┄┄┄┄┄┄┄┄┄┄┄┄┄┄┄┄┄┄┄┄

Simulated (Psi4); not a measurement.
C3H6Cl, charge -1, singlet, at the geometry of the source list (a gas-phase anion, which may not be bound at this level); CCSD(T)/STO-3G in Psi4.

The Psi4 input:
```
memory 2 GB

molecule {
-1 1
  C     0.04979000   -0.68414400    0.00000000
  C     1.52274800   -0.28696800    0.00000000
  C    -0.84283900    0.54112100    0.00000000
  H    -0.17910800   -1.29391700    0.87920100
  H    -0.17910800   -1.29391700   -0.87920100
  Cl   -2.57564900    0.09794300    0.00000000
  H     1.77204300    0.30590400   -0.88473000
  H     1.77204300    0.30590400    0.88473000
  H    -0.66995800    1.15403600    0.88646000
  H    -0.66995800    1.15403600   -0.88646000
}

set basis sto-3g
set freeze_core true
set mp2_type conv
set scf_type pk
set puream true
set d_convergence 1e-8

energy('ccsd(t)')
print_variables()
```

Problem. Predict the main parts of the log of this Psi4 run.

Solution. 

┄┄┄┄┄┄┄┄┄┄┄┄┄┄┄┄┄┄┄┄

§ **ACTION ITEM**: Leave out every line above except those from the line with "C3H6Cl, charge -1, singlet, at" up to and including the line with "Problem. Predict the", and copy those exactly.

§ **RESPONSE**:
C3H6Cl, charge -1, singlet, at the geometry of the source list (a gas-phase anion, which may not be bound at this level); CCSD(T)/STO-3G in Psi4.

The Psi4 input:
```
memory 2 GB

molecule {
-1 1
  C     0.04979000   -0.68414400    0.00000000
  C     1.52274800   -0.28696800    0.00000000
  C    -0.84283900    0.54112100    0.00000000
  H    -0.17910800   -1.29391700    0.87920100
  H    -0.17910800   -1.29391700   -0.87920100
  Cl   -2.57564900    0.09794300    0.00000000
  H     1.77204300    0.30590400   -0.88473000
  H     1.77204300    0.30590400    0.88473000
  H    -0.66995800    1.15403600    0.88646000
  H    -0.66995800    1.15403600   -0.88646000
}

set basis sto-3g
set freeze_core true
set mp2_type conv
set scf_type pk
set puream true
set d_convergence 1e-8

energy('ccsd(t)')
print_variables()
```

Problem. Predict the main parts of the log of this Psi4 run.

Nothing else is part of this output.